··· DATASET ENTRIES ···

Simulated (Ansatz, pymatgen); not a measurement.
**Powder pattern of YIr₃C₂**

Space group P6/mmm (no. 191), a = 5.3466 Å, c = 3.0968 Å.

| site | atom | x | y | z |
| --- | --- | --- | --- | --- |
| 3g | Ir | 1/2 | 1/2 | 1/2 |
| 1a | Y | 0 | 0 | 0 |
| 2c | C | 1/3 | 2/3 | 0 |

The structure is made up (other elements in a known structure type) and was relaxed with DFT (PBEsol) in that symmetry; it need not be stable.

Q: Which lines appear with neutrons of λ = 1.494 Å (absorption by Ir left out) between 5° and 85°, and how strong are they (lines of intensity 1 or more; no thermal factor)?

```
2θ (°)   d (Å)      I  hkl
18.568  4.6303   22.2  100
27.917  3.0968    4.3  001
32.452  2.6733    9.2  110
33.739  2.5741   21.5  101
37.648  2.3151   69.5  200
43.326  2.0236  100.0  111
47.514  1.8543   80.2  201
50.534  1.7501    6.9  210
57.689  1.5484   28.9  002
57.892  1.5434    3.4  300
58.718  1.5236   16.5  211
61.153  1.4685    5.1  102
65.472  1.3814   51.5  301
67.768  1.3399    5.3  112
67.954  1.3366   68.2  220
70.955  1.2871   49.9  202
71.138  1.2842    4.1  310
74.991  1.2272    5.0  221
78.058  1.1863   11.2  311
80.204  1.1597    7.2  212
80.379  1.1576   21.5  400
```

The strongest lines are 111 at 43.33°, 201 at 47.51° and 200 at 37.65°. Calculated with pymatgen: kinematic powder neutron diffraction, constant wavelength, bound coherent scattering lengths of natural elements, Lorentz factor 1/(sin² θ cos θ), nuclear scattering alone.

···

# [BRIEF]
Word for word, restate all of the records.

# [TASK SOLUTION]
Simulated (Ansatz, pymatgen); not a measurement.
**Powder pattern of YIr₃C₂**

Space group P6/mmm (no. 191), a = 5.3466 Å, c = 3.0968 Å.

| site | atom | x | y | z |
| --- | --- | --- | --- | --- |
| 3g | Ir | 1/2 | 1/2 | 1/2 |
| 1a | Y | 0 | 0 | 0 |
| 2c | C | 1/3 | 2/3 | 0 |

The structure is made up (other elements in a known structure type) and was relaxed with DFT (PBEsol) in that symmetry; it need not be stable.

Q: Which lines appear with neutrons of λ = 1.494 Å (absorption by Ir left out) between 5° and 85°, and how strong are they (lines of intensity 1 or more; no thermal factor)?

```
2θ (°)   d (Å)      I  hkl
18.568  4.6303   22.2  100
27.917  3.0968    4.3  001
32.452  2.6733    9.2  110
33.739  2.5741   21.5  101
37.648  2.3151   69.5  200
43.326  2.0236  100.0  111
47.514  1.8543   80.2  201
50.534  1.7501    6.9  210
57.689  1.5484   28.9  002
57.892  1.5434    3.4  300
58.718  1.5236   16.5  211
61.153  1.4685    5.1  102
65.472  1.3814   51.5  301
67.768  1.3399    5.3  112
67.954  1.3366   68.2  220
70.955  1.2871   49.9  202
71.138  1.2842    4.1  310
74.991  1.2272    5.0  221
78.058  1.1863   11.2  311
80.204  1.1597    7.2  212
80.379  1.1576   21.5  400
```

The strongest lines are 111 at 43.33°, 201 at 47.51° and 200 at 37.65°. Calculated with pymatgen: kinematic powder neutron diffraction, constant wavelength, bound coherent scattering lengths of natural elements, Lorentz factor 1/(sin² θ cos θ), nuclear scattering alone.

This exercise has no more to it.